Listed entries:
_ _ _

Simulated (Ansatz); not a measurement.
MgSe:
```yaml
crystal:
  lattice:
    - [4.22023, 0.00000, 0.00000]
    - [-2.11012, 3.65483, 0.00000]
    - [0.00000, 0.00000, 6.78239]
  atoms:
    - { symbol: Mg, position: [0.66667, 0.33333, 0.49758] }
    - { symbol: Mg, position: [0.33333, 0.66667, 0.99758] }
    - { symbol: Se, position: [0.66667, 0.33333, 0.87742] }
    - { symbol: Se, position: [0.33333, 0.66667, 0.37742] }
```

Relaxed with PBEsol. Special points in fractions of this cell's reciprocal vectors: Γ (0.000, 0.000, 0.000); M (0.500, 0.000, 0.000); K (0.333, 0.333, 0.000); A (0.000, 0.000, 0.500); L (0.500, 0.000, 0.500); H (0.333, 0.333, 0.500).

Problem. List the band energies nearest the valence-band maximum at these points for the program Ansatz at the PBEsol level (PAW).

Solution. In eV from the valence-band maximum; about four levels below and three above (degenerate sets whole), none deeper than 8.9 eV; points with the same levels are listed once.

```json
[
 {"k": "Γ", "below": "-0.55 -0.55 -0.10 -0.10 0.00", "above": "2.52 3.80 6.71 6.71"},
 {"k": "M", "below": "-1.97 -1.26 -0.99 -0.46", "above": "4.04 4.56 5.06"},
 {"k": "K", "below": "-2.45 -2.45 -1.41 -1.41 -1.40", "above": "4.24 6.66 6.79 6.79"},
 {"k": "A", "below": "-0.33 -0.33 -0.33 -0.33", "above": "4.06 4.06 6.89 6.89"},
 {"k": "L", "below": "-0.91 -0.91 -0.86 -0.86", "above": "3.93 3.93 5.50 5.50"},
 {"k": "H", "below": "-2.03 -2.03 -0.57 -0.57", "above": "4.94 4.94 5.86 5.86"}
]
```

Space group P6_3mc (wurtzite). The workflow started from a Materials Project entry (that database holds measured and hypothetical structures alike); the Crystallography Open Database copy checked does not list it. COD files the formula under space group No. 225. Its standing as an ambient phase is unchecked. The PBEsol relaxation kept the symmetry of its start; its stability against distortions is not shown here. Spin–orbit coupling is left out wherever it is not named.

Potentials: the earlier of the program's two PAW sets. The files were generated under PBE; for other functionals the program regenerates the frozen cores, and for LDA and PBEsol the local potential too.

_ _ _

Required action:
Copy the records above faithfully. Begin at their first line, end at the line containing "Relaxed with PBEsol.", and include nothing else.

Exercise response:
Simulated (Ansatz); not a measurement.
MgSe:
```yaml
crystal:
  lattice:
    - [4.22023, 0.00000, 0.00000]
    - [-2.11012, 3.65483, 0.00000]
    - [0.00000, 0.00000, 6.78239]
  atoms:
    - { symbol: Mg, position: [0.66667, 0.33333, 0.49758] }
    - { symbol: Mg, position: [0.33333, 0.66667, 0.99758] }
    - { symbol: Se, position: [0.66667, 0.33333, 0.87742] }
    - { symbol: Se, position: [0.33333, 0.66667, 0.37742] }
```

Relaxed with PBEsol. Special points in fractions of this cell's reciprocal vectors: Γ (0.000, 0.000, 0.000); M (0.500, 0.000, 0.000); K (0.333, 0.333, 0.000); A (0.000, 0.000, 0.500); L (0.500, 0.000, 0.500); H (0.333, 0.333, 0.500).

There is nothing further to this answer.